Action item: Starting at the first line of the entries below, output every line exactly, up to and including the line with "Computed with Ansatz".

Supplied entries:
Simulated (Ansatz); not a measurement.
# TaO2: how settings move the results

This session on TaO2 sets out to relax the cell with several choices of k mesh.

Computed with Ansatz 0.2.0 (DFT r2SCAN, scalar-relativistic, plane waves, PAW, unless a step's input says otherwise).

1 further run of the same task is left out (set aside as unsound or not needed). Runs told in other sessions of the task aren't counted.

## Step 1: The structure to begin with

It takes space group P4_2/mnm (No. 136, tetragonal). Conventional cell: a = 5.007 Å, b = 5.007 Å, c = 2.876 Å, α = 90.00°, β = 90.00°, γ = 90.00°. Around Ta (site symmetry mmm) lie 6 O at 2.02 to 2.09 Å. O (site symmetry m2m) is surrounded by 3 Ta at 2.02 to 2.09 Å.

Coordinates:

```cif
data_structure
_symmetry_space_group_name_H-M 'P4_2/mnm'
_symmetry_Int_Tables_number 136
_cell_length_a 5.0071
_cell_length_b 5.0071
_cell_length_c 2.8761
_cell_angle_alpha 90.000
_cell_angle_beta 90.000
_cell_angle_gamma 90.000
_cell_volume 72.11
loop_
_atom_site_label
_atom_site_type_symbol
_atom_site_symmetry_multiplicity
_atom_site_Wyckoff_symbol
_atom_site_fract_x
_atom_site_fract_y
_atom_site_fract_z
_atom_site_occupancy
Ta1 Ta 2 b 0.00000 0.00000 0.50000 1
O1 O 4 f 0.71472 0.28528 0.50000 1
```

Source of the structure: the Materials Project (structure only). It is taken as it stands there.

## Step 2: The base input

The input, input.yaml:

Result:
Simulated (Ansatz); not a measurement.
# TaO2: how settings move the results

This session on TaO2 sets out to relax the cell with several choices of k mesh.

Computed with Ansatz 0.2.0 (DFT r2SCAN, scalar-relativistic, plane waves, PAW, unless a step's input says otherwise).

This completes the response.